> _Exercise_: Could you repeat the whole listing below exactly as it stands?

> _Source data_:

———

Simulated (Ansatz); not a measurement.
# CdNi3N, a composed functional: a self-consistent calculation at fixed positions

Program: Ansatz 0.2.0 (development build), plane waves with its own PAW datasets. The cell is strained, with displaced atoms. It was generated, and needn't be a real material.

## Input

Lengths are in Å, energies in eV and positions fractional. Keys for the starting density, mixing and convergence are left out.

———

> _Reply_:
Simulated (Ansatz); not a measurement.
# CdNi3N, a composed functional: a self-consistent calculation at fixed positions

Program: Ansatz 0.2.0 (development build), plane waves with its own PAW datasets. The cell is strained, with displaced atoms. It was generated, and needn't be a real material.

## Input

Lengths are in Å, energies in eV and positions fractional. Keys for the starting density, mixing and convergence are left out.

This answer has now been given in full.